**Task item**
Repeat the entries shown below with every word and mark intact.

**The data**
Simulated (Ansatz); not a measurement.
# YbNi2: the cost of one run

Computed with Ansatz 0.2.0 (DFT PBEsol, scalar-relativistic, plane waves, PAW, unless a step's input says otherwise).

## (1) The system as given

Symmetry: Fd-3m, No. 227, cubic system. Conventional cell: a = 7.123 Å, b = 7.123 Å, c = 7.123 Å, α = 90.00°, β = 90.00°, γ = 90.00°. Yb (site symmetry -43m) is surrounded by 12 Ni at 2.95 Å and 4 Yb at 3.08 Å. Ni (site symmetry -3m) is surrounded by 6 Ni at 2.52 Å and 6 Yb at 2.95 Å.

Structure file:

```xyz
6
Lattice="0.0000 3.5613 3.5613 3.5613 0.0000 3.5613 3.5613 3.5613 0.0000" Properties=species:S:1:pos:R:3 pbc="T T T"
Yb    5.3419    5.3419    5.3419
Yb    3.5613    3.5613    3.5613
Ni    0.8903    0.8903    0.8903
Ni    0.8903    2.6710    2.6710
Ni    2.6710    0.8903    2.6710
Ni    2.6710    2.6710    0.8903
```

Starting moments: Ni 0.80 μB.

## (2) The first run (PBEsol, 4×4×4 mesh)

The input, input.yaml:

**Written response**
Simulated (Ansatz); not a measurement.
# YbNi2: the cost of one run

Computed with Ansatz 0.2.0 (DFT PBEsol, scalar-relativistic, plane waves, PAW, unless a step's input says otherwise).

## (1) The system as given

Symmetry: Fd-3m, No. 227, cubic system. Conventional cell: a = 7.123 Å, b = 7.123 Å, c = 7.123 Å, α = 90.00°, β = 90.00°, γ = 90.00°. Yb (site symmetry -43m) is surrounded by 12 Ni at 2.95 Å and 4 Yb at 3.08 Å. Ni (site symmetry -3m) is surrounded by 6 Ni at 2.52 Å and 6 Yb at 2.95 Å.

Structure file:

```xyz
6
Lattice="0.0000 3.5613 3.5613 3.5613 0.0000 3.5613 3.5613 3.5613 0.0000" Properties=species:S:1:pos:R:3 pbc="T T T"
Yb    5.3419    5.3419    5.3419
Yb    3.5613    3.5613    3.5613
Ni    0.8903    0.8903    0.8903
Ni    0.8903    2.6710    2.6710
Ni    2.6710    0.8903    2.6710
Ni    2.6710    2.6710    0.8903
```

Starting moments: Ni 0.80 μB.

## (2) The first run (PBEsol, 4×4×4 mesh)

The input, input.yaml:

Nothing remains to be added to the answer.